◆ Exercise
Each of the records below must be reproduced verbatim.

◆ Provided information
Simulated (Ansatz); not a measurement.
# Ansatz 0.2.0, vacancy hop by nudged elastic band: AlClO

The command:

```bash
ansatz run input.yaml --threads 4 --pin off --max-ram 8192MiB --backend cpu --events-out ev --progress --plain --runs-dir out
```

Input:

◆ Reply
Simulated (Ansatz); not a measurement.
# Ansatz 0.2.0, vacancy hop by nudged elastic band: AlClO

The command:

```bash
ansatz run input.yaml --threads 4 --pin off --max-ram 8192MiB --backend cpu --events-out ev --progress --plain --runs-dir out
```

Input:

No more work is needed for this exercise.